(Material supplied)
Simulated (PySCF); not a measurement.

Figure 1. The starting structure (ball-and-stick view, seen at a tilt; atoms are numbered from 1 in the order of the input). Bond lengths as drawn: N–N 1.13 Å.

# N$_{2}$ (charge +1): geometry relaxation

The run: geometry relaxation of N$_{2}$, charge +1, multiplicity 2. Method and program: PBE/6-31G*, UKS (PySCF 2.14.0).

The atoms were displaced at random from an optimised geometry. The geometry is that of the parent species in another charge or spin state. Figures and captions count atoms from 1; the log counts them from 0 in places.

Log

(Work instruction)
Transcribe every record above so that nothing differs from the original.

(Exercise result)
Simulated (PySCF); not a measurement.

Figure 1. The starting structure (ball-and-stick view, seen at a tilt; atoms are numbered from 1 in the order of the input). Bond lengths as drawn: N–N 1.13 Å.

# N$_{2}$ (charge +1): geometry relaxation

The run: geometry relaxation of N$_{2}$, charge +1, multiplicity 2. Method and program: PBE/6-31G*, UKS (PySCF 2.14.0).

The atoms were displaced at random from an optimised geometry. The geometry is that of the parent species in another charge or spin state. Figures and captions count atoms from 1; the log counts them from 0 in places.

Log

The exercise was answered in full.